Assignment
Your answer should consist solely of the lines from the first line of the data through the line with "Results of PBEsol", each reproduced exactly.

The data
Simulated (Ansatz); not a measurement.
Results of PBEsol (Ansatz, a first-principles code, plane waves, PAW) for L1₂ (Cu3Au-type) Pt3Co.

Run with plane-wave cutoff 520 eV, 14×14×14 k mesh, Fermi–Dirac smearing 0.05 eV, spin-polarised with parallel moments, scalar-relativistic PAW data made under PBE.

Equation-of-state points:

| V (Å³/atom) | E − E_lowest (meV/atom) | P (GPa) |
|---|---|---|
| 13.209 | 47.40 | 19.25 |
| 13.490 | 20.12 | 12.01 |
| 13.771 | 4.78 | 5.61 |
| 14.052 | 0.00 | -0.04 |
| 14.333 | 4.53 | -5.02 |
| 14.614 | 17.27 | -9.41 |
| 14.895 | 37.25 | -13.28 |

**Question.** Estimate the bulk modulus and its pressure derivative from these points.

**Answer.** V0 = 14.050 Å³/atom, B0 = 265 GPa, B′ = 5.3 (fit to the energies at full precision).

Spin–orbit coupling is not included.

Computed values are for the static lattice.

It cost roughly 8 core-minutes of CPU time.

Task answer
Simulated (Ansatz); not a measurement.
Results of PBEsol (Ansatz, a first-principles code, plane waves, PAW) for L1₂ (Cu3Au-type) Pt3Co.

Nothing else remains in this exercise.